•••••
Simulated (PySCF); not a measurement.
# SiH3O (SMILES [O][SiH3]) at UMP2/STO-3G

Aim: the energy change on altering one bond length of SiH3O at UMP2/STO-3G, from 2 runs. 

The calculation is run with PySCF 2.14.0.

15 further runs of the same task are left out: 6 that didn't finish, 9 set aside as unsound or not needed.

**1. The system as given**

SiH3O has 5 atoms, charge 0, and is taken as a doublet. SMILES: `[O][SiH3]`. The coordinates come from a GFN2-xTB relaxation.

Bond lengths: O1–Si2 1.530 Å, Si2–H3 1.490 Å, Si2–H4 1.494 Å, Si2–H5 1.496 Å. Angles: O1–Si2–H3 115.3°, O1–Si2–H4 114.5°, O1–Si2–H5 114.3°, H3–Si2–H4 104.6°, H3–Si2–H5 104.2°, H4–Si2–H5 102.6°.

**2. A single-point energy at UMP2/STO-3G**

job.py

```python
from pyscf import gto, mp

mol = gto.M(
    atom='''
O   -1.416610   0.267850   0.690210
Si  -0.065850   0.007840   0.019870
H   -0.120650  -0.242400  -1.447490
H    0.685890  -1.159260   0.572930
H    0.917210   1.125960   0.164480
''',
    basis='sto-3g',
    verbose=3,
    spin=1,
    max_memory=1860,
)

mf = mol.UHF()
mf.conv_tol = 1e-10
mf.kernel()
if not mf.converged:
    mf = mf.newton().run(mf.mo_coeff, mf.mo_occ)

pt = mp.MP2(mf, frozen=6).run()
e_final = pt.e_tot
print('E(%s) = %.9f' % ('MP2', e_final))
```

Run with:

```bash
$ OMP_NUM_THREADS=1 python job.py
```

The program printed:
•••••

ACTIVITY:
Take the lines from the first line of the records through the line holding "system as given**", both included, and please reproduce them exactly with nothing added.

RESPONSE BOX:
Simulated (PySCF); not a measurement.
# SiH3O (SMILES [O][SiH3]) at UMP2/STO-3G

Aim: the energy change on altering one bond length of SiH3O at UMP2/STO-3G, from 2 runs. 

The calculation is run with PySCF 2.14.0.

15 further runs of the same task are left out: 6 that didn't finish, 9 set aside as unsound or not needed.

**1. The system as given**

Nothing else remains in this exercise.